= Beginning of Section =

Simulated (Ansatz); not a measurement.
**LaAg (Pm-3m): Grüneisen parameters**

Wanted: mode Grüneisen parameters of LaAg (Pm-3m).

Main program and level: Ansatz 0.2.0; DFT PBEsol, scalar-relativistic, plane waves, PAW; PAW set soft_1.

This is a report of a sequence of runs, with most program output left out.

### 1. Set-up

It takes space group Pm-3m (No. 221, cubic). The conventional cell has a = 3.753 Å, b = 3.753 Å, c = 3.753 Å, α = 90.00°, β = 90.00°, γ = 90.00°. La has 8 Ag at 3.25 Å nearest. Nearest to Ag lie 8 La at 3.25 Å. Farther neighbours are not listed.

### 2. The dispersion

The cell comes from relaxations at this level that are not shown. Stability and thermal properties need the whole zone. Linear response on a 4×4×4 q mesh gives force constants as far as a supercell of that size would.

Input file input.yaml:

= End of Section =

What you return must match the data above character for character.

◆ TASK OUTPUT
Simulated (Ansatz); not a measurement.
**LaAg (Pm-3m): Grüneisen parameters**

Wanted: mode Grüneisen parameters of LaAg (Pm-3m).

Main program and level: Ansatz 0.2.0; DFT PBEsol, scalar-relativistic, plane waves, PAW; PAW set soft_1.

This is a report of a sequence of runs, with most program output left out.

### 1. Set-up

It takes space group Pm-3m (No. 221, cubic). The conventional cell has a = 3.753 Å, b = 3.753 Å, c = 3.753 Å, α = 90.00°, β = 90.00°, γ = 90.00°. La has 8 Ag at 3.25 Å nearest. Nearest to Ag lie 8 La at 3.25 Å. Farther neighbours are not listed.

### 2. The dispersion

The cell comes from relaxations at this level that are not shown. Stability and thermal properties need the whole zone. Linear response on a 4×4×4 q mesh gives force constants as far as a supercell of that size would.

Input file input.yaml:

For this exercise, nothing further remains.